※

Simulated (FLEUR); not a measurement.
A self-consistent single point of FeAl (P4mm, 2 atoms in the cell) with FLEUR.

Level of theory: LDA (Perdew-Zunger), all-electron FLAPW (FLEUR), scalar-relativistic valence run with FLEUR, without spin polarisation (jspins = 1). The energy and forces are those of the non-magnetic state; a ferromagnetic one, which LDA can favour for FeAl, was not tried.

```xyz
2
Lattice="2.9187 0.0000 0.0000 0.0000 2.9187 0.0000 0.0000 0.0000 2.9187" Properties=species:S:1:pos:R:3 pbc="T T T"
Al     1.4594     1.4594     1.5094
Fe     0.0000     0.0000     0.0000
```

※

- [ASSIGNED TASK]: Write the material out once more, exactly.

- [TASK SOLUTION]:
Simulated (FLEUR); not a measurement.
A self-consistent single point of FeAl (P4mm, 2 atoms in the cell) with FLEUR.

Level of theory: LDA (Perdew-Zunger), all-electron FLAPW (FLEUR), scalar-relativistic valence run with FLEUR, without spin polarisation (jspins = 1). The energy and forces are those of the non-magnetic state; a ferromagnetic one, which LDA can favour for FeAl, was not tried.

```xyz
2
Lattice="2.9187 0.0000 0.0000 0.0000 2.9187 0.0000 0.0000 0.0000 2.9187" Properties=species:S:1:pos:R:3 pbc="T T T"
Al     1.4594     1.4594     1.5094
Fe     0.0000     0.0000     0.0000
```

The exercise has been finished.